Brief:
Please reproduce the data below exactly, from the first line through the line containing "Lengths are in", and leave every later line out.

Record excerpts:
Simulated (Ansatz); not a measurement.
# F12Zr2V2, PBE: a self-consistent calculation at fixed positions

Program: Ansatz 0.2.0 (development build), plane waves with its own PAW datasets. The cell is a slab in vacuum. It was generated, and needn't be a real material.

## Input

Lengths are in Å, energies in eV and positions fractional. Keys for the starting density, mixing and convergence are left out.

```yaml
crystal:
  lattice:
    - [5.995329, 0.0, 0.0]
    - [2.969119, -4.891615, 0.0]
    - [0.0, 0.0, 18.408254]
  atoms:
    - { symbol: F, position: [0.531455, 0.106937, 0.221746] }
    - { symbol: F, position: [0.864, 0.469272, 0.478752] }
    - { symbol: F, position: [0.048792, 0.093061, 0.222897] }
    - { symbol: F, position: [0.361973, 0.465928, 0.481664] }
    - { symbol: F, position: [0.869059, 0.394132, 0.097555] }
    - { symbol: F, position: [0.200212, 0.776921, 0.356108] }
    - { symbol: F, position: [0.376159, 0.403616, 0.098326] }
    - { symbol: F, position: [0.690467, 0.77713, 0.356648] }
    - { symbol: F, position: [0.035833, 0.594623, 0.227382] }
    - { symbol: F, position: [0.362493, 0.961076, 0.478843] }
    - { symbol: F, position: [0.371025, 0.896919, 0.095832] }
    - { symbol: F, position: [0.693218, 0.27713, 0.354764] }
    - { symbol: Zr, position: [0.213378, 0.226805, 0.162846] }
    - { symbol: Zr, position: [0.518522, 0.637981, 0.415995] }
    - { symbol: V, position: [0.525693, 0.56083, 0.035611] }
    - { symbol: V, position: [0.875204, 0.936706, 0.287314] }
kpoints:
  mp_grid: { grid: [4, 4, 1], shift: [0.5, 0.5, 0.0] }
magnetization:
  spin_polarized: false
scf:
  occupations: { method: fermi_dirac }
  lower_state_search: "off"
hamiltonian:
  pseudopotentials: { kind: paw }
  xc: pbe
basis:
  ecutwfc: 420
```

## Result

Answer section:
Simulated (Ansatz); not a measurement.
# F12Zr2V2, PBE: a self-consistent calculation at fixed positions

Program: Ansatz 0.2.0 (development build), plane waves with its own PAW datasets. The cell is a slab in vacuum. It was generated, and needn't be a real material.

## Input

Lengths are in Å, energies in eV and positions fractional. Keys for the starting density, mixing and convergence are left out.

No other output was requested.